REQUIRED ACTION: Starting with the first line of the records, write out each line exactly until you have included the line containing "limit | −4.7 | 0.0 |".

DATASET EXCERPTS:

************

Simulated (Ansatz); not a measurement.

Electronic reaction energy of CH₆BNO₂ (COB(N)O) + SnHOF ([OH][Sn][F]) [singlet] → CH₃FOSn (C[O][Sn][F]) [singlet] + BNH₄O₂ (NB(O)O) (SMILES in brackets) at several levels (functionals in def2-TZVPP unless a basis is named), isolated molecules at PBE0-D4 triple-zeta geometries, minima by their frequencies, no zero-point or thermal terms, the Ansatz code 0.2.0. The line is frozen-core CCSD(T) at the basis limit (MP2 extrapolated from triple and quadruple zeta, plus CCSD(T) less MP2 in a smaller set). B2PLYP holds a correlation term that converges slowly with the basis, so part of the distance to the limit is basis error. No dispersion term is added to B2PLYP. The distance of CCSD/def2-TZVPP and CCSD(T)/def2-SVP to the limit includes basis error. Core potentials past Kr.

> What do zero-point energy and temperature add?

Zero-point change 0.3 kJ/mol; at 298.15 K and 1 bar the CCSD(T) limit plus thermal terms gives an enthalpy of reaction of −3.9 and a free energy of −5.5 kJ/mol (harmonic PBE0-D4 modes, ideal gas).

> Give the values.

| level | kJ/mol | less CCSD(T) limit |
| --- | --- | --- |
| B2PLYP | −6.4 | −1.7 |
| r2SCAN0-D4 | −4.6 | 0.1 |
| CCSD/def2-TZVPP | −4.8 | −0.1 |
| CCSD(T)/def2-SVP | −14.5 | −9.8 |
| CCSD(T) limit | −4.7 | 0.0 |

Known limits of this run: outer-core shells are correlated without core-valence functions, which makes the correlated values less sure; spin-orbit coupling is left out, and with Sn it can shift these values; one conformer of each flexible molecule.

************

TASK RESPONSE:
Simulated (Ansatz); not a measurement.

Electronic reaction energy of CH₆BNO₂ (COB(N)O) + SnHOF ([OH][Sn][F]) [singlet] → CH₃FOSn (C[O][Sn][F]) [singlet] + BNH₄O₂ (NB(O)O) (SMILES in brackets) at several levels (functionals in def2-TZVPP unless a basis is named), isolated molecules at PBE0-D4 triple-zeta geometries, minima by their frequencies, no zero-point or thermal terms, the Ansatz code 0.2.0. The line is frozen-core CCSD(T) at the basis limit (MP2 extrapolated from triple and quadruple zeta, plus CCSD(T) less MP2 in a smaller set). B2PLYP holds a correlation term that converges slowly with the basis, so part of the distance to the limit is basis error. No dispersion term is added to B2PLYP. The distance of CCSD/def2-TZVPP and CCSD(T)/def2-SVP to the limit includes basis error. Core potentials past Kr.

> What do zero-point energy and temperature add?

Zero-point change 0.3 kJ/mol; at 298.15 K and 1 bar the CCSD(T) limit plus thermal terms gives an enthalpy of reaction of −3.9 and a free energy of −5.5 kJ/mol (harmonic PBE0-D4 modes, ideal gas).

> Give the values.

| level | kJ/mol | less CCSD(T) limit |
| --- | --- | --- |
| B2PLYP | −6.4 | −1.7 |
| r2SCAN0-D4 | −4.6 | 0.1 |
| CCSD/def2-TZVPP | −4.8 | −0.1 |
| CCSD(T)/def2-SVP | −14.5 | −9.8 |
| CCSD(T) limit | −4.7 | 0.0 |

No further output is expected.